EXTRACTED MATERIAL
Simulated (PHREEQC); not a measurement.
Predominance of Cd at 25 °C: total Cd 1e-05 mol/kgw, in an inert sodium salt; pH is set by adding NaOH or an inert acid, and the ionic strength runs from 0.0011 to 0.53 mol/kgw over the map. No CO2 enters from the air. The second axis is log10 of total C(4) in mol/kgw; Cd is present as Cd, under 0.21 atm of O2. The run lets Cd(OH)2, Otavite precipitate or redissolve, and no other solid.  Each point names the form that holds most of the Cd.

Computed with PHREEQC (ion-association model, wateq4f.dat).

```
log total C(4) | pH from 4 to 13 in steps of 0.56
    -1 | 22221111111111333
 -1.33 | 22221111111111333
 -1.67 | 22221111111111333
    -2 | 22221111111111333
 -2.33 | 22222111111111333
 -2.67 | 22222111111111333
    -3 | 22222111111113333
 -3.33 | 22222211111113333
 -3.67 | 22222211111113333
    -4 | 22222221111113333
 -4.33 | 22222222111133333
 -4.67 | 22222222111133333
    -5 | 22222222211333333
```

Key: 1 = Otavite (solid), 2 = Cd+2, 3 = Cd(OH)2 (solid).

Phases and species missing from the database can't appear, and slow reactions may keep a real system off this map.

ASSIGNMENT
In your reply, restate exactly the lines from the start of the records above through the line holding "Predominance of Cd", including both, and nothing else.

ANSWER SPACE
Simulated (PHREEQC); not a measurement.
Predominance of Cd at 25 °C: total Cd 1e-05 mol/kgw, in an inert sodium salt; pH is set by adding NaOH or an inert acid, and the ionic strength runs from 0.0011 to 0.53 mol/kgw over the map. No CO2 enters from the air. The second axis is log10 of total C(4) in mol/kgw; Cd is present as Cd, under 0.21 atm of O2. The run lets Cd(OH)2, Otavite precipitate or redissolve, and no other solid.  Each point names the form that holds most of the Cd.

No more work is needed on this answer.